#### Work instruction
All of the data is to be set down again without alteration.

#### Supplied material
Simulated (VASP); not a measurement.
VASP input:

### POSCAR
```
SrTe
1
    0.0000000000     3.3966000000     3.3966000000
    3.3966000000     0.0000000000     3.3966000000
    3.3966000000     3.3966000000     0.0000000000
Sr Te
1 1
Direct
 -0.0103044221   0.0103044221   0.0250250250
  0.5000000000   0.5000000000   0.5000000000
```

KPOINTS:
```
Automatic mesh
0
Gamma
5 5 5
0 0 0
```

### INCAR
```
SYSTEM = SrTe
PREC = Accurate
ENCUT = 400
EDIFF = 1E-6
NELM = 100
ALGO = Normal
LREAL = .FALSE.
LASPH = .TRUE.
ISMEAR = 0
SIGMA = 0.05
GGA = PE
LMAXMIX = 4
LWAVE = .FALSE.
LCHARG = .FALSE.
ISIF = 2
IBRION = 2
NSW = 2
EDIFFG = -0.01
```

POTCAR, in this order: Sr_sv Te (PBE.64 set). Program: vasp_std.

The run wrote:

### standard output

#### Response box
Simulated (VASP); not a measurement.
VASP input:

### POSCAR
```
SrTe
1
    0.0000000000     3.3966000000     3.3966000000
    3.3966000000     0.0000000000     3.3966000000
    3.3966000000     3.3966000000     0.0000000000
Sr Te
1 1
Direct
 -0.0103044221   0.0103044221   0.0250250250
  0.5000000000   0.5000000000   0.5000000000
```

KPOINTS:
```
Automatic mesh
0
Gamma
5 5 5
0 0 0
```

### INCAR
```
SYSTEM = SrTe
PREC = Accurate
ENCUT = 400
EDIFF = 1E-6
NELM = 100
ALGO = Normal
LREAL = .FALSE.
LASPH = .TRUE.
ISMEAR = 0
SIGMA = 0.05
GGA = PE
LMAXMIX = 4
LWAVE = .FALSE.
LCHARG = .FALSE.
ISIF = 2
IBRION = 2
NSW = 2
EDIFFG = -0.01
```

POTCAR, in this order: Sr_sv Te (PBE.64 set). Program: vasp_std.

The run wrote:

### standard output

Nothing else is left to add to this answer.